===== Data provided
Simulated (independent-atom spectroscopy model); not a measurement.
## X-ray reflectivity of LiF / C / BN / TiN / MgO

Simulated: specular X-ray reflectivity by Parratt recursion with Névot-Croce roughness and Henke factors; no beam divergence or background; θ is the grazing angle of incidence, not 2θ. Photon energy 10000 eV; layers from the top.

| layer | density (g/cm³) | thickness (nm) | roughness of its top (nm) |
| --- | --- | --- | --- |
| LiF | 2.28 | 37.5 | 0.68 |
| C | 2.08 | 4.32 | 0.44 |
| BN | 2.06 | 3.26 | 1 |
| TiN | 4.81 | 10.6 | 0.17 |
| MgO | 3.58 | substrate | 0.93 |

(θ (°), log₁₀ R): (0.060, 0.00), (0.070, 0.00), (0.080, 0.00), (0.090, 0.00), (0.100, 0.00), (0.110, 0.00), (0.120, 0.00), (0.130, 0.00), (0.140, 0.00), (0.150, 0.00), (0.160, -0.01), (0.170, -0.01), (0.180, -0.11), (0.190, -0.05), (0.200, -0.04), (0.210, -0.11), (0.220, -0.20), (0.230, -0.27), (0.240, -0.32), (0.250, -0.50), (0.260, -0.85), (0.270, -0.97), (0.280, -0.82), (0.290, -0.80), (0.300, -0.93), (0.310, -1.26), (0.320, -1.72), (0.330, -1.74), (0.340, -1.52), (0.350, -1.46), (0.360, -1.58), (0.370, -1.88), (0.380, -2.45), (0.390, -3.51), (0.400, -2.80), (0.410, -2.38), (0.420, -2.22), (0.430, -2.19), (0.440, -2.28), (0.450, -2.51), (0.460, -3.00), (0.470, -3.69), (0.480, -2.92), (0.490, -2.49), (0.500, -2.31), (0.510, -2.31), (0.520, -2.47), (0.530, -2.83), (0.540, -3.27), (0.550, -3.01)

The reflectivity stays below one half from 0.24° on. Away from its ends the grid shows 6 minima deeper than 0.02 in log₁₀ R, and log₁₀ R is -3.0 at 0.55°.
==========

Where the listing above reaches the line that contains "4.32 | 0.44 |", start retyping, and finish with the line that contains "substrate | 0.93 |"; reproduce those lines exactly and no others.

Exercise answer:
| C | 2.08 | 4.32 | 0.44 |
| BN | 2.06 | 3.26 | 1 |
| TiN | 4.81 | 10.6 | 0.17 |
| MgO | 3.58 | substrate | 0.93 |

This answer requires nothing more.